--- SUPPLIED INFORMATION Enclosed Below ---

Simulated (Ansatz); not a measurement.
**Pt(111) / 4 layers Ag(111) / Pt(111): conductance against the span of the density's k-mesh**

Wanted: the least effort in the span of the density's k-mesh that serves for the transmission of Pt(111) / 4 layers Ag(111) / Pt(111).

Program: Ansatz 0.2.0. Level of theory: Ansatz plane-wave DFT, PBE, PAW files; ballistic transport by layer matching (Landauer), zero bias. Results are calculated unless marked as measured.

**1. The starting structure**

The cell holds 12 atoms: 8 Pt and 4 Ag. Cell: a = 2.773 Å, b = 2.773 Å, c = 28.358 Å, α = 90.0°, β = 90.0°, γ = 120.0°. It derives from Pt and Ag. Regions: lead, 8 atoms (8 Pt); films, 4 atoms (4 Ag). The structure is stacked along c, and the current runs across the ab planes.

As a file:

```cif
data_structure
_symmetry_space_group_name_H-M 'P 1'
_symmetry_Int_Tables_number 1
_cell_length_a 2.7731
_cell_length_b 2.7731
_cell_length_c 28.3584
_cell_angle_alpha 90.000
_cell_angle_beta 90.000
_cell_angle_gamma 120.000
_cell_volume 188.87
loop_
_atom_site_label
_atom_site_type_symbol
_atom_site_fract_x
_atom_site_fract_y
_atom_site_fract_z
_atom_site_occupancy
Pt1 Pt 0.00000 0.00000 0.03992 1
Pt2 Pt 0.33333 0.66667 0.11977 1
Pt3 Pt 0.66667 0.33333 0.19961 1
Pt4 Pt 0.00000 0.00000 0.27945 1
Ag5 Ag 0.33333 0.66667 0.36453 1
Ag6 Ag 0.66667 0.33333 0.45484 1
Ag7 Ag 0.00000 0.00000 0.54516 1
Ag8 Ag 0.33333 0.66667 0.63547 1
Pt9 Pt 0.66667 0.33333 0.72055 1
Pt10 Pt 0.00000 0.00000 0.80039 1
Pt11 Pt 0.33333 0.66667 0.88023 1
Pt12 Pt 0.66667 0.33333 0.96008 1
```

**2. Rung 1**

--- End of Enclosed SUPPLIED INFORMATION ---

WORK INSTRUCTION → If a line falls between the first line of the data above and the line holding "Wanted: the least", inclusive, retype it exactly; retype no other line.

YOUR SOLUTION →
Simulated (Ansatz); not a measurement.
**Pt(111) / 4 layers Ag(111) / Pt(111): conductance against the span of the density's k-mesh**

Wanted: the least effort in the span of the density's k-mesh that serves for the transmission of Pt(111) / 4 layers Ag(111) / Pt(111).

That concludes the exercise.